*** Begin section ***

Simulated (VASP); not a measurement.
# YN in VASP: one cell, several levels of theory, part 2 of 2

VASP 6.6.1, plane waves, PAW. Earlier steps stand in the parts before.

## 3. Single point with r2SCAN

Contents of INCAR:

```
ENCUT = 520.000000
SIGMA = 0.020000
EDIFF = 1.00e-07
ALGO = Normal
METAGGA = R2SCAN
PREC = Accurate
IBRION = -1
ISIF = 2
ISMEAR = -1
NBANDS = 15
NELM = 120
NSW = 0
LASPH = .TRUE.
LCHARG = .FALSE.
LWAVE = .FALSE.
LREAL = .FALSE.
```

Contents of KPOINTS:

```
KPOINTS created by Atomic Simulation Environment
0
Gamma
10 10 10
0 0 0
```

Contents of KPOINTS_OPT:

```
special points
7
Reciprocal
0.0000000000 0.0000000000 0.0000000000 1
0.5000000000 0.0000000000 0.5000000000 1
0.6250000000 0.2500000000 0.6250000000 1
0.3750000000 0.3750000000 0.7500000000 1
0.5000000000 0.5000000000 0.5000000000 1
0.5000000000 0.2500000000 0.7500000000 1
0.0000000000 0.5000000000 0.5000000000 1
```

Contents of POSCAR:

*** End section ***

### WORK INSTRUCTION
Top to bottom, set down the entries above word for word.

### RESPONSE BOX
Simulated (VASP); not a measurement.
# YN in VASP: one cell, several levels of theory, part 2 of 2

VASP 6.6.1, plane waves, PAW. Earlier steps stand in the parts before.

## 3. Single point with r2SCAN

Contents of INCAR:

```
ENCUT = 520.000000
SIGMA = 0.020000
EDIFF = 1.00e-07
ALGO = Normal
METAGGA = R2SCAN
PREC = Accurate
IBRION = -1
ISIF = 2
ISMEAR = -1
NBANDS = 15
NELM = 120
NSW = 0
LASPH = .TRUE.
LCHARG = .FALSE.
LWAVE = .FALSE.
LREAL = .FALSE.
```

Contents of KPOINTS:

```
KPOINTS created by Atomic Simulation Environment
0
Gamma
10 10 10
0 0 0
```

Contents of KPOINTS_OPT:

```
special points
7
Reciprocal
0.0000000000 0.0000000000 0.0000000000 1
0.5000000000 0.0000000000 0.5000000000 1
0.6250000000 0.2500000000 0.6250000000 1
0.3750000000 0.3750000000 0.7500000000 1
0.5000000000 0.5000000000 0.5000000000 1
0.5000000000 0.2500000000 0.7500000000 1
0.0000000000 0.5000000000 0.5000000000 1
```

Contents of POSCAR:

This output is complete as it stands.